__ACTION ITEM__. Return verbatim all lines from the first one in the records to the line with "## Single-point calculation, with", both ends kept.

__DATASET__.
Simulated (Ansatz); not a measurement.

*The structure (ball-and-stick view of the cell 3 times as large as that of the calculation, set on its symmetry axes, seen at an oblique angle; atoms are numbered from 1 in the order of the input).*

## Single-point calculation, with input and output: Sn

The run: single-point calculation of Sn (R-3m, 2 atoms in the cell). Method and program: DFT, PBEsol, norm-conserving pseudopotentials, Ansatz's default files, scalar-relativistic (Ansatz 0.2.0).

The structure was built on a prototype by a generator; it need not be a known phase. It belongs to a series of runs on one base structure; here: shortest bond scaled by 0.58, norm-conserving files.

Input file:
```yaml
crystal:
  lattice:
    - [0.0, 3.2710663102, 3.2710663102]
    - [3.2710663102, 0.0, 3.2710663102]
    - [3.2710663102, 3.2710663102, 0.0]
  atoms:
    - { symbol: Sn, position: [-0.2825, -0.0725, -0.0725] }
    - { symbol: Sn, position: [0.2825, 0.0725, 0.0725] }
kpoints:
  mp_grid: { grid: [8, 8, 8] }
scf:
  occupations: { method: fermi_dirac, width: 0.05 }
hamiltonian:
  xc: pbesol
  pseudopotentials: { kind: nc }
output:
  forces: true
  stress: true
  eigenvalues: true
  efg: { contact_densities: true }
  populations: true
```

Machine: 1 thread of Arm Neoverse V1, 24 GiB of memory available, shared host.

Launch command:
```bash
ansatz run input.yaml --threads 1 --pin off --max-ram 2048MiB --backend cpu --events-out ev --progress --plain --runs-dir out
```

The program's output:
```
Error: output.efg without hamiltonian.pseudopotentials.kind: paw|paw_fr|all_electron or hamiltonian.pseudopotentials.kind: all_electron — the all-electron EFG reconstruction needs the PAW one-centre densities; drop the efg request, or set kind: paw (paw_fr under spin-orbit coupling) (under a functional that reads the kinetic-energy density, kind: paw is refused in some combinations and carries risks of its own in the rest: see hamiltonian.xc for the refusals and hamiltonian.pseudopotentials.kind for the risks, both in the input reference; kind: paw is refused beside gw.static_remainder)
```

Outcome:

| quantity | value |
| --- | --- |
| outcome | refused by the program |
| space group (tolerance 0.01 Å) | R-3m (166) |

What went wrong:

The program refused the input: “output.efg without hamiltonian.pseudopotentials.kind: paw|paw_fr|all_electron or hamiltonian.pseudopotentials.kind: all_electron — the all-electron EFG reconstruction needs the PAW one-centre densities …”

__EXERCISE OUTPUT__.
Simulated (Ansatz); not a measurement.

*The structure (ball-and-stick view of the cell 3 times as large as that of the calculation, set on its symmetry axes, seen at an oblique angle; atoms are numbered from 1 in the order of the input).*

## Single-point calculation, with input and output: Sn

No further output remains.